Task item:
Take the data from its first line. Print each line exactly until the line containing "0.0009 | 78.92 |" has been printed too.

Listed entries:
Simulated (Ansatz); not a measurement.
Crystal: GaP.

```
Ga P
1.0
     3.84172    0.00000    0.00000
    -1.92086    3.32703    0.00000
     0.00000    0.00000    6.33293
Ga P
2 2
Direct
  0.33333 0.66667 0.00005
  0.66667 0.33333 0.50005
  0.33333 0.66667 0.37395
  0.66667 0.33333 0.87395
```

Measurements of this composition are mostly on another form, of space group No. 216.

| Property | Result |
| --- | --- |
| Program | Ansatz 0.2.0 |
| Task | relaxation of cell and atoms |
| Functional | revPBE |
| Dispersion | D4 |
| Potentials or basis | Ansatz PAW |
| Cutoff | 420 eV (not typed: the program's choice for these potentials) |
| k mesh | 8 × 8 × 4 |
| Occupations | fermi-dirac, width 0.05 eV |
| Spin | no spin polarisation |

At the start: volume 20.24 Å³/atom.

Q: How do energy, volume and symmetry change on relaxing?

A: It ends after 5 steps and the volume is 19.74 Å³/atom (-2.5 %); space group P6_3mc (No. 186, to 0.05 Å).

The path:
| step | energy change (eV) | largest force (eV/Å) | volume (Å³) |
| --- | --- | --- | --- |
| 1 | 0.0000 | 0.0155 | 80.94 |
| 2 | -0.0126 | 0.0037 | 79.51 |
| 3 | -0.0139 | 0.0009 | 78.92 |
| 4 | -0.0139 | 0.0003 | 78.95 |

Response box:
Simulated (Ansatz); not a measurement.
Crystal: GaP.

```
Ga P
1.0
     3.84172    0.00000    0.00000
    -1.92086    3.32703    0.00000
     0.00000    0.00000    6.33293
Ga P
2 2
Direct
  0.33333 0.66667 0.00005
  0.66667 0.33333 0.50005
  0.33333 0.66667 0.37395
  0.66667 0.33333 0.87395
```

Measurements of this composition are mostly on another form, of space group No. 216.

| Property | Result |
| --- | --- |
| Program | Ansatz 0.2.0 |
| Task | relaxation of cell and atoms |
| Functional | revPBE |
| Dispersion | D4 |
| Potentials or basis | Ansatz PAW |
| Cutoff | 420 eV (not typed: the program's choice for these potentials) |
| k mesh | 8 × 8 × 4 |
| Occupations | fermi-dirac, width 0.05 eV |
| Spin | no spin polarisation |

At the start: volume 20.24 Å³/atom.

Q: How do energy, volume and symmetry change on relaxing?

A: It ends after 5 steps and the volume is 19.74 Å³/atom (-2.5 %); space group P6_3mc (No. 186, to 0.05 Å).

The path:
| step | energy change (eV) | largest force (eV/Å) | volume (Å³) |
| --- | --- | --- | --- |
| 1 | 0.0000 | 0.0155 | 80.94 |
| 2 | -0.0126 | 0.0037 | 79.51 |
| 3 | -0.0139 | 0.0009 | 78.92 |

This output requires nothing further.